════

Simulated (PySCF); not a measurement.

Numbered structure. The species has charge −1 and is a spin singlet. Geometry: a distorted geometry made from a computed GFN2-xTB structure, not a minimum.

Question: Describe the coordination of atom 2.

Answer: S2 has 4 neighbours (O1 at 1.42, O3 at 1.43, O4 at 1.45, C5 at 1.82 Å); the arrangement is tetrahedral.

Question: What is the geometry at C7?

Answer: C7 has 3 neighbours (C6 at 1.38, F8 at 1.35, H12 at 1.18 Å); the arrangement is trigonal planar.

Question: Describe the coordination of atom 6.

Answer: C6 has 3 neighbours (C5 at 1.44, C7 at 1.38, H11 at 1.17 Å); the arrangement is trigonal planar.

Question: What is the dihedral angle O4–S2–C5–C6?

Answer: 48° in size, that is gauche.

════

REQUIREMENT >>
A verbatim transcription is required: the first line of the listing, the line containing "Question: What is the dihedral", and every line between them.

TASK SOLUTION >>
Simulated (PySCF); not a measurement.

Numbered structure. The species has charge −1 and is a spin singlet. Geometry: a distorted geometry made from a computed GFN2-xTB structure, not a minimum.

Question: Describe the coordination of atom 2.

Answer: S2 has 4 neighbours (O1 at 1.42, O3 at 1.43, O4 at 1.45, C5 at 1.82 Å); the arrangement is tetrahedral.

Question: What is the geometry at C7?

Answer: C7 has 3 neighbours (C6 at 1.38, F8 at 1.35, H12 at 1.18 Å); the arrangement is trigonal planar.

Question: Describe the coordination of atom 6.

Answer: C6 has 3 neighbours (C5 at 1.44, C7 at 1.38, H11 at 1.17 Å); the arrangement is trigonal planar.

Question: What is the dihedral angle O4–S2–C5–C6?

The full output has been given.